Scan the records below for the line with "## 1. Starting point" and the line with "Now the one-shot". Repeat those two lines and every line between them exactly, and nothing else.

Source information: Begin

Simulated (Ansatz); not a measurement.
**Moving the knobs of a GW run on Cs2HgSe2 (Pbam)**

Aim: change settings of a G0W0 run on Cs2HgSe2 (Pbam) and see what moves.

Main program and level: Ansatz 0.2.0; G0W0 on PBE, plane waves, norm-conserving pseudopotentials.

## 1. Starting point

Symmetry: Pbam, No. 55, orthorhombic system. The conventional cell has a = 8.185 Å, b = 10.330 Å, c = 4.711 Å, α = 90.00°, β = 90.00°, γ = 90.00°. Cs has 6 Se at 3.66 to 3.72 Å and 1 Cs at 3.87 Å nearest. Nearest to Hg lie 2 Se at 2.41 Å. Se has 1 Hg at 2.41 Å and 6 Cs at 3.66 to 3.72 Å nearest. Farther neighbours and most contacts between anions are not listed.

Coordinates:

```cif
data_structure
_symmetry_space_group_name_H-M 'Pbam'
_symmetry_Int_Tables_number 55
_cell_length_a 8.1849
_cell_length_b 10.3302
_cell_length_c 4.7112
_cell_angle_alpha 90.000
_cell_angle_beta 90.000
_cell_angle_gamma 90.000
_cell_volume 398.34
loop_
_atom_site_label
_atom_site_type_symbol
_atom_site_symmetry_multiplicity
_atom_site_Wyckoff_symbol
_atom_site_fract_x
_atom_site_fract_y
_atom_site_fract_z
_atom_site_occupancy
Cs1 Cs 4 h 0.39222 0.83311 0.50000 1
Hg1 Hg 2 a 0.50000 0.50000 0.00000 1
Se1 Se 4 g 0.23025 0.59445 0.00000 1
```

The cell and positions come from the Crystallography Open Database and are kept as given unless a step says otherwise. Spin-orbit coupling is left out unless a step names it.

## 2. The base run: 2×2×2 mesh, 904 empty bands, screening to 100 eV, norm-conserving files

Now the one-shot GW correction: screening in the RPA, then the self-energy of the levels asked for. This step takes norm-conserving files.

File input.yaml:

Source information: End

• Your solution:
## 1. Starting point

Symmetry: Pbam, No. 55, orthorhombic system. The conventional cell has a = 8.185 Å, b = 10.330 Å, c = 4.711 Å, α = 90.00°, β = 90.00°, γ = 90.00°. Cs has 6 Se at 3.66 to 3.72 Å and 1 Cs at 3.87 Å nearest. Nearest to Hg lie 2 Se at 2.41 Å. Se has 1 Hg at 2.41 Å and 6 Cs at 3.66 to 3.72 Å nearest. Farther neighbours and most contacts between anions are not listed.

Coordinates:

```cif
data_structure
_symmetry_space_group_name_H-M 'Pbam'
_symmetry_Int_Tables_number 55
_cell_length_a 8.1849
_cell_length_b 10.3302
_cell_length_c 4.7112
_cell_angle_alpha 90.000
_cell_angle_beta 90.000
_cell_angle_gamma 90.000
_cell_volume 398.34
loop_
_atom_site_label
_atom_site_type_symbol
_atom_site_symmetry_multiplicity
_atom_site_Wyckoff_symbol
_atom_site_fract_x
_atom_site_fract_y
_atom_site_fract_z
_atom_site_occupancy
Cs1 Cs 4 h 0.39222 0.83311 0.50000 1
Hg1 Hg 2 a 0.50000 0.50000 0.00000 1
Se1 Se 4 g 0.23025 0.59445 0.00000 1
```

The cell and positions come from the Crystallography Open Database and are kept as given unless a step says otherwise. Spin-orbit coupling is left out unless a step names it.

## 2. The base run: 2×2×2 mesh, 904 empty bands, screening to 100 eV, norm-conserving files

Now the one-shot GW correction: screening in the RPA, then the self-energy of the levels asked for. This step takes norm-conserving files.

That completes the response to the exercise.